_Assigned task_: Would you set down each line of the data below exactly?

-------- Information given
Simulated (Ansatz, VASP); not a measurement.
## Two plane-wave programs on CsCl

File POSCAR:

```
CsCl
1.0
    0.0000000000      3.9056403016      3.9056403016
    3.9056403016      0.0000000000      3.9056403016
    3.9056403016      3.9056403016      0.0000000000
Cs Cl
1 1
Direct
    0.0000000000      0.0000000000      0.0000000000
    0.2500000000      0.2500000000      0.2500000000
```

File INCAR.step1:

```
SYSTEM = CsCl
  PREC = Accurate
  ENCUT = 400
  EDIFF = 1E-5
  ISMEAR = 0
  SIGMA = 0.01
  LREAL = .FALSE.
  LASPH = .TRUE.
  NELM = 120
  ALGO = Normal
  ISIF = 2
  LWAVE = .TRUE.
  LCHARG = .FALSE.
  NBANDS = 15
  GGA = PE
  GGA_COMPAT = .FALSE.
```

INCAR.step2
----------------

_Written answer_:
Simulated (Ansatz, VASP); not a measurement.
## Two plane-wave programs on CsCl

File POSCAR:

```
CsCl
1.0
    0.0000000000      3.9056403016      3.9056403016
    3.9056403016      0.0000000000      3.9056403016
    3.9056403016      3.9056403016      0.0000000000
Cs Cl
1 1
Direct
    0.0000000000      0.0000000000      0.0000000000
    0.2500000000      0.2500000000      0.2500000000
```

File INCAR.step1:

```
SYSTEM = CsCl
  PREC = Accurate
  ENCUT = 400
  EDIFF = 1E-5
  ISMEAR = 0
  SIGMA = 0.01
  LREAL = .FALSE.
  LASPH = .TRUE.
  NELM = 120
  ALGO = Normal
  ISIF = 2
  LWAVE = .TRUE.
  LCHARG = .FALSE.
  NBANDS = 15
  GGA = PE
  GGA_COMPAT = .FALSE.
```

INCAR.step2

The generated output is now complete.